○ ○ ○ ○
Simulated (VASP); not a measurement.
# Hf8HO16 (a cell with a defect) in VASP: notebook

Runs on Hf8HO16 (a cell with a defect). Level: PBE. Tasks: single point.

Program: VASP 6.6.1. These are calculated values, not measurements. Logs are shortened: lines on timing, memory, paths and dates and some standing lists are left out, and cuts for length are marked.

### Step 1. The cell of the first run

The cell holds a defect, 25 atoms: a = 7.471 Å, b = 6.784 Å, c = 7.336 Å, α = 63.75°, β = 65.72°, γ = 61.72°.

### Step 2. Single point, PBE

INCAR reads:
○ ○ ○ ○

» **TASK ITEM**:
Please make an exact copy of each record.

» **ANSWER SECTION**:
Simulated (VASP); not a measurement.
# Hf8HO16 (a cell with a defect) in VASP: notebook

Runs on Hf8HO16 (a cell with a defect). Level: PBE. Tasks: single point.

Program: VASP 6.6.1. These are calculated values, not measurements. Logs are shortened: lines on timing, memory, paths and dates and some standing lists are left out, and cuts for length are marked.

### Step 1. The cell of the first run

The cell holds a defect, 25 atoms: a = 7.471 Å, b = 6.784 Å, c = 7.336 Å, α = 63.75°, β = 65.72°, γ = 61.72°.

### Step 2. Single point, PBE

INCAR reads:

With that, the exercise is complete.